> [RECORDED INFORMATION]
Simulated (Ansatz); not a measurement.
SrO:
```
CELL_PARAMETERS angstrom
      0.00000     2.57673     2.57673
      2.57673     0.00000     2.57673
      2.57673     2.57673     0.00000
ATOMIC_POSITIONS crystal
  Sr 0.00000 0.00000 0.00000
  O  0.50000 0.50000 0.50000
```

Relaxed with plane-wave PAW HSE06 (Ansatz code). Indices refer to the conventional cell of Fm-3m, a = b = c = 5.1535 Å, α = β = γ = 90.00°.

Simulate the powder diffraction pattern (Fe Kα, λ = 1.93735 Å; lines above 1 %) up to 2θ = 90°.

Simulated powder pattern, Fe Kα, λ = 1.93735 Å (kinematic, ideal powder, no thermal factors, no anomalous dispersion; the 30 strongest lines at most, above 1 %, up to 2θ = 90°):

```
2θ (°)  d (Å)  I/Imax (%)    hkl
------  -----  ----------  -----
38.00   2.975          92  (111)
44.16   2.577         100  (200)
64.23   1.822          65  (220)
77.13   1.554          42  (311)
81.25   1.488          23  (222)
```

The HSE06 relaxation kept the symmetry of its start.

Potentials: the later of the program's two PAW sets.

> [WORK INSTRUCTION]
An exact, complete copy of the lines above from the one with "Simulated powder pattern, Fe" through the one with "The HSE06 relaxation" is the whole answer.

> [RESULT]
Simulated powder pattern, Fe Kα, λ = 1.93735 Å (kinematic, ideal powder, no thermal factors, no anomalous dispersion; the 30 strongest lines at most, above 1 %, up to 2θ = 90°):

```
2θ (°)  d (Å)  I/Imax (%)    hkl
------  -----  ----------  -----
38.00   2.975          92  (111)
44.16   2.577         100  (200)
64.23   1.822          65  (220)
77.13   1.554          42  (311)
81.25   1.488          23  (222)
```

The HSE06 relaxation kept the symmetry of its start.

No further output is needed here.